> _Work item_:
Each entry, in full: copy it out exactly.

◇ ◇ ◇ ◇ ◇ ◇ ◇

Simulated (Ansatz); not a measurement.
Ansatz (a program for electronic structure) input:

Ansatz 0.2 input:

◇ ◇ ◇ ◇ ◇ ◇ ◇

> _Written response_:
Simulated (Ansatz); not a measurement.
Ansatz (a program for electronic structure) input:

Ansatz 0.2 input:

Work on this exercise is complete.